Write the records below out again. Match them exactly.

**Data supplied:**
═══

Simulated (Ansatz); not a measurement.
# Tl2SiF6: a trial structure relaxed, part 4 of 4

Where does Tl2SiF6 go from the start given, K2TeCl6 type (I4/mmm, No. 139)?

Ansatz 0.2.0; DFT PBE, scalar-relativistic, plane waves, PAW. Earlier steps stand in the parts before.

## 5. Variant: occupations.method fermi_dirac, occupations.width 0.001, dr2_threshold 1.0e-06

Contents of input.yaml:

═══

**Task result:**
Simulated (Ansatz); not a measurement.
# Tl2SiF6: a trial structure relaxed, part 4 of 4

Where does Tl2SiF6 go from the start given, K2TeCl6 type (I4/mmm, No. 139)?

Ansatz 0.2.0; DFT PBE, scalar-relativistic, plane waves, PAW. Earlier steps stand in the parts before.

## 5. Variant: occupations.method fermi_dirac, occupations.width 0.001, dr2_threshold 1.0e-06

Contents of input.yaml:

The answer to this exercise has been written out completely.